- _Task item_
For this exercise, restate word for word only the lines from the first line of the data to the line containing "The cell holds".

○ ○ ○ ○

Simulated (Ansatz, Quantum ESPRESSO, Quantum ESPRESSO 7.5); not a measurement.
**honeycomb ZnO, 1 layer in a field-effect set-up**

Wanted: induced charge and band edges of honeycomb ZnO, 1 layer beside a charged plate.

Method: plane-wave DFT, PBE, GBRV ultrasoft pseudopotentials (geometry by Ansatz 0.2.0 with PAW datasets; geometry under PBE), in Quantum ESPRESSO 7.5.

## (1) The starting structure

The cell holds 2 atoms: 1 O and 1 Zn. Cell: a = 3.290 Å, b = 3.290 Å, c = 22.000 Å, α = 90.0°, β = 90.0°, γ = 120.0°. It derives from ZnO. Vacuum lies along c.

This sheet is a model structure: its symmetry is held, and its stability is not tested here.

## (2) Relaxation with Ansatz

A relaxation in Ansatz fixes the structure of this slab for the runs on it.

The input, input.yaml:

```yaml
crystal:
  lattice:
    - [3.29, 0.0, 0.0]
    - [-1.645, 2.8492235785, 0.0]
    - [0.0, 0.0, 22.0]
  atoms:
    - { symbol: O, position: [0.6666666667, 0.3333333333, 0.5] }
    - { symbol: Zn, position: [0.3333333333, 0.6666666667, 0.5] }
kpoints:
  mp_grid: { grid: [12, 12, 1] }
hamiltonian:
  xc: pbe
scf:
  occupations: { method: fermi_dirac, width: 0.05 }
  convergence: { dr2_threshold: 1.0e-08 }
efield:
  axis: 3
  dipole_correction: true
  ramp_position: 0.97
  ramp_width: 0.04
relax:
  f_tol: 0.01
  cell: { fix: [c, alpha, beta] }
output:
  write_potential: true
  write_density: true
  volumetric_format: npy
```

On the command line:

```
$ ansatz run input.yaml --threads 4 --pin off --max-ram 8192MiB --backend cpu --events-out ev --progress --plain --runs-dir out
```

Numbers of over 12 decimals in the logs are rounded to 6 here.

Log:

○ ○ ○ ○

- _Written answer_
Simulated (Ansatz, Quantum ESPRESSO, Quantum ESPRESSO 7.5); not a measurement.
**honeycomb ZnO, 1 layer in a field-effect set-up**

Wanted: induced charge and band edges of honeycomb ZnO, 1 layer beside a charged plate.

Method: plane-wave DFT, PBE, GBRV ultrasoft pseudopotentials (geometry by Ansatz 0.2.0 with PAW datasets; geometry under PBE), in Quantum ESPRESSO 7.5.

## (1) The starting structure

The cell holds 2 atoms: 1 O and 1 Zn. Cell: a = 3.290 Å, b = 3.290 Å, c = 22.000 Å, α = 90.0°, β = 90.0°, γ = 120.0°. It derives from ZnO. Vacuum lies along c.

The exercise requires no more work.